### PROVIDED RECORDS:
★ ★ ★

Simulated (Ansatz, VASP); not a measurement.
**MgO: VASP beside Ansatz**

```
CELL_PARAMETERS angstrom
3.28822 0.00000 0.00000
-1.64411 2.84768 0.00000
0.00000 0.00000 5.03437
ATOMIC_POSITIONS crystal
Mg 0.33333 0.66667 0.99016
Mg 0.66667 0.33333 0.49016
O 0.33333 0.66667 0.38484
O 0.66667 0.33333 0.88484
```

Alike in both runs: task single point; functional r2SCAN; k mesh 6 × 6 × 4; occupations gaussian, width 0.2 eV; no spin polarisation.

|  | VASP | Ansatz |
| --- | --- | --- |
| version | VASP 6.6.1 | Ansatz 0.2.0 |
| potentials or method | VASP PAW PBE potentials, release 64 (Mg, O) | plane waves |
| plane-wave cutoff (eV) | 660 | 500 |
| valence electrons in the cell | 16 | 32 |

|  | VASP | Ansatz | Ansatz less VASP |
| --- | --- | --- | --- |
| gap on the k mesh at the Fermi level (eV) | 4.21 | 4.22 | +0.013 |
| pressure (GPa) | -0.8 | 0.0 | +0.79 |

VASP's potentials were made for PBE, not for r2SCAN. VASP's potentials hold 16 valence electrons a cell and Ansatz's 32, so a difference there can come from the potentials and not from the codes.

★ ★ ★

### ASSIGNMENT:
"0.0 | +0.79 |" marks the last line to print; print everything from the first line of the data through that line, unchanged, and nothing more.

### TASK RESULT:
Simulated (Ansatz, VASP); not a measurement.
**MgO: VASP beside Ansatz**

```
CELL_PARAMETERS angstrom
3.28822 0.00000 0.00000
-1.64411 2.84768 0.00000
0.00000 0.00000 5.03437
ATOMIC_POSITIONS crystal
Mg 0.33333 0.66667 0.99016
Mg 0.66667 0.33333 0.49016
O 0.33333 0.66667 0.38484
O 0.66667 0.33333 0.88484
```

Alike in both runs: task single point; functional r2SCAN; k mesh 6 × 6 × 4; occupations gaussian, width 0.2 eV; no spin polarisation.

|  | VASP | Ansatz |
| --- | --- | --- |
| version | VASP 6.6.1 | Ansatz 0.2.0 |
| potentials or method | VASP PAW PBE potentials, release 64 (Mg, O) | plane waves |
| plane-wave cutoff (eV) | 660 | 500 |
| valence electrons in the cell | 16 | 32 |

|  | VASP | Ansatz | Ansatz less VASP |
| --- | --- | --- | --- |
| gap on the k mesh at the Fermi level (eV) | 4.21 | 4.22 | +0.013 |
| pressure (GPa) | -0.8 | 0.0 | +0.79 |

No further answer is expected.